- WORK REQUEST: Please print only the top portion of the entries below, ending with the line that contains "### Step 2.", exactly as written.

Start of STORED DATA

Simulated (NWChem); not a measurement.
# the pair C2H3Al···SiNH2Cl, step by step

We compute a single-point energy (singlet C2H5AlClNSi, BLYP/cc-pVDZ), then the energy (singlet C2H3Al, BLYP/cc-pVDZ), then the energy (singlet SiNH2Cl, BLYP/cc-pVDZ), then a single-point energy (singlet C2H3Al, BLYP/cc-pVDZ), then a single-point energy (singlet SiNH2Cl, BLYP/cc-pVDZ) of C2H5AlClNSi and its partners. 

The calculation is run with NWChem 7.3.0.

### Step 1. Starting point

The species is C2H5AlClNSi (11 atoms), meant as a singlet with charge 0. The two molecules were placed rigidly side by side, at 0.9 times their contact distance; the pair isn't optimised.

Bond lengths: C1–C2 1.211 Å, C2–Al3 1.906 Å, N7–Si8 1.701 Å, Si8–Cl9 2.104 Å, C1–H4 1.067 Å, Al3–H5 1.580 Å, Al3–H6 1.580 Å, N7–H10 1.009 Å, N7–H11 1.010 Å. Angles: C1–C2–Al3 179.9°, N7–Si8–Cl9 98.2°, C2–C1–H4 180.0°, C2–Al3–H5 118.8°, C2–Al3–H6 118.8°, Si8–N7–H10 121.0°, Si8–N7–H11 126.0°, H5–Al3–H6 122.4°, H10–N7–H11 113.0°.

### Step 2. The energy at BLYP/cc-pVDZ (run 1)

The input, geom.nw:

End of STORED DATA

- EXERCISE RESULT:
Simulated (NWChem); not a measurement.
# the pair C2H3Al···SiNH2Cl, step by step

We compute a single-point energy (singlet C2H5AlClNSi, BLYP/cc-pVDZ), then the energy (singlet C2H3Al, BLYP/cc-pVDZ), then the energy (singlet SiNH2Cl, BLYP/cc-pVDZ), then a single-point energy (singlet C2H3Al, BLYP/cc-pVDZ), then a single-point energy (singlet SiNH2Cl, BLYP/cc-pVDZ) of C2H5AlClNSi and its partners. 

The calculation is run with NWChem 7.3.0.

### Step 1. Starting point

The species is C2H5AlClNSi (11 atoms), meant as a singlet with charge 0. The two molecules were placed rigidly side by side, at 0.9 times their contact distance; the pair isn't optimised.

Bond lengths: C1–C2 1.211 Å, C2–Al3 1.906 Å, N7–Si8 1.701 Å, Si8–Cl9 2.104 Å, C1–H4 1.067 Å, Al3–H5 1.580 Å, Al3–H6 1.580 Å, N7–H10 1.009 Å, N7–H11 1.010 Å. Angles: C1–C2–Al3 179.9°, N7–Si8–Cl9 98.2°, C2–C1–H4 180.0°, C2–Al3–H5 118.8°, C2–Al3–H6 118.8°, Si8–N7–H10 121.0°, Si8–N7–H11 126.0°, H5–Al3–H6 122.4°, H10–N7–H11 113.0°.

### Step 2. The energy at BLYP/cc-pVDZ (run 1)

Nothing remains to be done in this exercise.